(ACTIVITY): Set down the records that follow in full and without changes.

(DATA EXTRACT):
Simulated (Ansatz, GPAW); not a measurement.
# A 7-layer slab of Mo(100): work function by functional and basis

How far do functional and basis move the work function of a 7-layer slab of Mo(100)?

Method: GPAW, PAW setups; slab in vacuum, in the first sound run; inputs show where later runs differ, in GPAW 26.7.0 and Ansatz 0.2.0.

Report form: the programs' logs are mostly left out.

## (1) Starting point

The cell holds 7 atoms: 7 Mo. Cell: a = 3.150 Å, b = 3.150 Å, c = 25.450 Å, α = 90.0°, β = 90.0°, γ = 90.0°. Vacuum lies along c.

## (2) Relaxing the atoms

(YOUR SOLUTION):
Simulated (Ansatz, GPAW); not a measurement.
# A 7-layer slab of Mo(100): work function by functional and basis

How far do functional and basis move the work function of a 7-layer slab of Mo(100)?

Method: GPAW, PAW setups; slab in vacuum, in the first sound run; inputs show where later runs differ, in GPAW 26.7.0 and Ansatz 0.2.0.

Report form: the programs' logs are mostly left out.

## (1) Starting point

The cell holds 7 atoms: 7 Mo. Cell: a = 3.150 Å, b = 3.150 Å, c = 25.450 Å, α = 90.0°, β = 90.0°, γ = 90.0°. Vacuum lies along c.

## (2) Relaxing the atoms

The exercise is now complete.